-- Opening Marker --

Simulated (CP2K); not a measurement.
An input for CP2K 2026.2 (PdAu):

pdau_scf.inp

-- Closing Marker --

Requirement → All the entries are to be set down exactly as they appear.

Solution →
Simulated (CP2K); not a measurement.
An input for CP2K 2026.2 (PdAu):

pdau_scf.inp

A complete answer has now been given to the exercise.